→ Exercise
Up to and including the line with "Program: VASP 6.6.1.", repeat every line of the listing exactly, beginning at the first.

▼

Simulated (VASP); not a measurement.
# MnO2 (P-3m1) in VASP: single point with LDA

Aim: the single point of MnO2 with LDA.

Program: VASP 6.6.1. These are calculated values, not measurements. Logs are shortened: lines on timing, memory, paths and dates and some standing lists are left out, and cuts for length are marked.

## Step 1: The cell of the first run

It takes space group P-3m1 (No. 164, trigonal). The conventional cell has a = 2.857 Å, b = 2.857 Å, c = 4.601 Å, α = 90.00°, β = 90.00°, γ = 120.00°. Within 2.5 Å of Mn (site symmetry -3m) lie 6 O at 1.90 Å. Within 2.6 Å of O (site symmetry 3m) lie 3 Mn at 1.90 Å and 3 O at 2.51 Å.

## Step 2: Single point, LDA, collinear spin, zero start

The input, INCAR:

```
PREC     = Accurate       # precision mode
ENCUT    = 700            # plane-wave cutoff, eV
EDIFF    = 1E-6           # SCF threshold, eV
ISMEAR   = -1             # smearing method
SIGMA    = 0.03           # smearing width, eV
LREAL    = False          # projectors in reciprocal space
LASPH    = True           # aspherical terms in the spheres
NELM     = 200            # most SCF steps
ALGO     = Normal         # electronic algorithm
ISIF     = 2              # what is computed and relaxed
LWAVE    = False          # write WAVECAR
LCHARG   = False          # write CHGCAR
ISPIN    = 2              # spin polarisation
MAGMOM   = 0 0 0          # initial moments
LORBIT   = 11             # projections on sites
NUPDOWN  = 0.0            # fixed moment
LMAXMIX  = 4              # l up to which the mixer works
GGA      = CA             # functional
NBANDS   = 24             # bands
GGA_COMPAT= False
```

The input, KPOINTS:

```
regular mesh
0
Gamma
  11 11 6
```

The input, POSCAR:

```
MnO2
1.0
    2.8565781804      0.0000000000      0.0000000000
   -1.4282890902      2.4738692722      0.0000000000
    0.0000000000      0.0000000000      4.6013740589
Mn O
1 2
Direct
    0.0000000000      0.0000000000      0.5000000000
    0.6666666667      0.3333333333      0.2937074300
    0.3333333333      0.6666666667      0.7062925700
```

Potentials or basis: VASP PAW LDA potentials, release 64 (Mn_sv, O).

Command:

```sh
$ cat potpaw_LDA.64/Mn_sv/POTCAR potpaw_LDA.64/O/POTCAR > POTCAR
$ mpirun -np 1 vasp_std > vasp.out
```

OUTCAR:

▲

→ Task result
Simulated (VASP); not a measurement.
# MnO2 (P-3m1) in VASP: single point with LDA

Aim: the single point of MnO2 with LDA.

Program: VASP 6.6.1. These are calculated values, not measurements. Logs are shortened: lines on timing, memory, paths and dates and some standing lists are left out, and cuts for length are marked.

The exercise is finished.